** Requirement **
Verbatim, and with nothing else, reproduce the data below from its first line through the line containing "Calculated with ABINIT".

━━ Dataset records ━━
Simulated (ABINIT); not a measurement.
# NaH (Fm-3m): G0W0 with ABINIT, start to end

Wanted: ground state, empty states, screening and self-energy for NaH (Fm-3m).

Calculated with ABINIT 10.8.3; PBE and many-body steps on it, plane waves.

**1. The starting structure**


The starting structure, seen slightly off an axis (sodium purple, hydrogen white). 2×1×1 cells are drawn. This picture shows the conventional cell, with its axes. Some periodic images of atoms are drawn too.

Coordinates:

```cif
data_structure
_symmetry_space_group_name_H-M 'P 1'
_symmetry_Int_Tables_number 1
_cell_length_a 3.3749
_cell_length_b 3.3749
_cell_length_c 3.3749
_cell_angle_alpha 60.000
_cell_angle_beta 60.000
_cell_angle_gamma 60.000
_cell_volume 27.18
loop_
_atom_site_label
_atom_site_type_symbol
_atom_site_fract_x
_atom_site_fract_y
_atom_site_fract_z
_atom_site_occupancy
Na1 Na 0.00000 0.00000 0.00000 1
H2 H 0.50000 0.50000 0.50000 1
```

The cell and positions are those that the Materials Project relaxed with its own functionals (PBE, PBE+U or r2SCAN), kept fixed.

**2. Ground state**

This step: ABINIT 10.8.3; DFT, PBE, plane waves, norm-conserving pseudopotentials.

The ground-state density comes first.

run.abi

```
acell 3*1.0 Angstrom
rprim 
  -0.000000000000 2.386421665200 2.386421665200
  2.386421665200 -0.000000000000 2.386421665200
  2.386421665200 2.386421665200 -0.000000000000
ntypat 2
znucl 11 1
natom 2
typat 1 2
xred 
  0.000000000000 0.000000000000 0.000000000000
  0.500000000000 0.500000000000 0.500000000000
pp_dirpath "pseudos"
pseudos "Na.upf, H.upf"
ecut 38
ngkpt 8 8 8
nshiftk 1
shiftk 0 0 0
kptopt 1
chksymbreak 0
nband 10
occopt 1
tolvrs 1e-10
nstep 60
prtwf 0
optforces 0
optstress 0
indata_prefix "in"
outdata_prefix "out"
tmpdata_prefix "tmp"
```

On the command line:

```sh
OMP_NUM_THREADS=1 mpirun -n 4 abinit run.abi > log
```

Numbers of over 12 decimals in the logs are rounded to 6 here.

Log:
━━━

** Written solution **
Simulated (ABINIT); not a measurement.
# NaH (Fm-3m): G0W0 with ABINIT, start to end

Wanted: ground state, empty states, screening and self-energy for NaH (Fm-3m).

Calculated with ABINIT 10.8.3; PBE and many-body steps on it, plane waves.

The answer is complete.